ASSIGNED TASK
From the data below, retype exactly the lines starting with the one that contains "15.2 | 1.86 |" and ending with the one that contains "24.2 | -2.46 |", both included.

RECORD SET
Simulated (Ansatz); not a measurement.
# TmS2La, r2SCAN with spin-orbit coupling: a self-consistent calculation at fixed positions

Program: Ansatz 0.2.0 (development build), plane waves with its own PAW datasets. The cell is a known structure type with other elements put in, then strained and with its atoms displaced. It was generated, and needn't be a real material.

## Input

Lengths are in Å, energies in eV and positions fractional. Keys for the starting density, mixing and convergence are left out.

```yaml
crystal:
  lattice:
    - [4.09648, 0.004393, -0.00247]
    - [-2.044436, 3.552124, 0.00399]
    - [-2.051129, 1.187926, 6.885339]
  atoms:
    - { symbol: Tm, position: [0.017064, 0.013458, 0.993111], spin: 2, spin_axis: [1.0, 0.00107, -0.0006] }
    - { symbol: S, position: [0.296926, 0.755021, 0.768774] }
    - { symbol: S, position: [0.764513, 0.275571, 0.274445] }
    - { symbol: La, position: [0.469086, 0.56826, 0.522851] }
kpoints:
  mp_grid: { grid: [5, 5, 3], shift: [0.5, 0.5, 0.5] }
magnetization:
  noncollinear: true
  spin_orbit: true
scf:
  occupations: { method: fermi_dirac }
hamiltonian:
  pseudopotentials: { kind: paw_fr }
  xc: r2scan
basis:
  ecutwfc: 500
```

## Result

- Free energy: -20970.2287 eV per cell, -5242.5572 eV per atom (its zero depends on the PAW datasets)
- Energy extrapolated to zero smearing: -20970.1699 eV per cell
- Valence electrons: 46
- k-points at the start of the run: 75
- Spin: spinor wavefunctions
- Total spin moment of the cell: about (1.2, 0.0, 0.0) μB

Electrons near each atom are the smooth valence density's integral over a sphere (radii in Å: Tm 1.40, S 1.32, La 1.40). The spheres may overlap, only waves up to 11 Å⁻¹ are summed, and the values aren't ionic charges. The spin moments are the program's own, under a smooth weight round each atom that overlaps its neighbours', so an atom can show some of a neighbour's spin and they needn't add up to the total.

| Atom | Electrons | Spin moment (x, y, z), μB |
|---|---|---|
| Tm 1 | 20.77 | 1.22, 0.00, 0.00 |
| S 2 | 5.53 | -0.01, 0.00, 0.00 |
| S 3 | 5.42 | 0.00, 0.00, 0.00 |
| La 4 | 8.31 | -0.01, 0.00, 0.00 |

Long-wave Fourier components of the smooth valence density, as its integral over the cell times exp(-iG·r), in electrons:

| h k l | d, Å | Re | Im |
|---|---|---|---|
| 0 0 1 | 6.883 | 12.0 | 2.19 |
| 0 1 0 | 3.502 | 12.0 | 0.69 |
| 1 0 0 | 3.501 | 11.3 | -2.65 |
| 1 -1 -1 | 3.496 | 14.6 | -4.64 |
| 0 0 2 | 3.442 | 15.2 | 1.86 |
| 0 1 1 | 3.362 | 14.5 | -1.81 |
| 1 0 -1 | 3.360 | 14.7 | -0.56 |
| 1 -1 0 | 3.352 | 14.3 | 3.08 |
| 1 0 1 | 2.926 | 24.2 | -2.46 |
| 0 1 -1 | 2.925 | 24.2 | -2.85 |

YOUR RESPONSE
| 0 0 2 | 3.442 | 15.2 | 1.86 |
| 0 1 1 | 3.362 | 14.5 | -1.81 |
| 1 0 -1 | 3.360 | 14.7 | -0.56 |
| 1 -1 0 | 3.352 | 14.3 | 3.08 |
| 1 0 1 | 2.926 | 24.2 | -2.46 |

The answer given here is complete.